Your answer must be the full set of entries, repeated exactly.

*** Extracted entries
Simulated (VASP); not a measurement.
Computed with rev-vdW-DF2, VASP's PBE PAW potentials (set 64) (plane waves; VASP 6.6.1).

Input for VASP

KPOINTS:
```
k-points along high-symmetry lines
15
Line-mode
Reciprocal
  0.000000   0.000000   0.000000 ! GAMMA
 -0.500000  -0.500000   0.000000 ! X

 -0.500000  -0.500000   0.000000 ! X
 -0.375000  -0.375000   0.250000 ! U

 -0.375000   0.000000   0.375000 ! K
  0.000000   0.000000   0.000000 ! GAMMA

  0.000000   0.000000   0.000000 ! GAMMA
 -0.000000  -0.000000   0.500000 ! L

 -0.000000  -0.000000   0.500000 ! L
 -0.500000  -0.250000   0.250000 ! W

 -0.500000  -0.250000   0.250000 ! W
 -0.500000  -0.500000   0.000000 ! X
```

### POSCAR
******

### Task result
Simulated (VASP); not a measurement.
Computed with rev-vdW-DF2, VASP's PBE PAW potentials (set 64) (plane waves; VASP 6.6.1).

Input for VASP

KPOINTS:
```
k-points along high-symmetry lines
15
Line-mode
Reciprocal
  0.000000   0.000000   0.000000 ! GAMMA
 -0.500000  -0.500000   0.000000 ! X

 -0.500000  -0.500000   0.000000 ! X
 -0.375000  -0.375000   0.250000 ! U

 -0.375000   0.000000   0.375000 ! K
  0.000000   0.000000   0.000000 ! GAMMA

  0.000000   0.000000   0.000000 ! GAMMA
 -0.000000  -0.000000   0.500000 ! L

 -0.000000  -0.000000   0.500000 ! L
 -0.500000  -0.250000   0.250000 ! W

 -0.500000  -0.250000   0.250000 ! W
 -0.500000  -0.500000   0.000000 ! X
```

### POSCAR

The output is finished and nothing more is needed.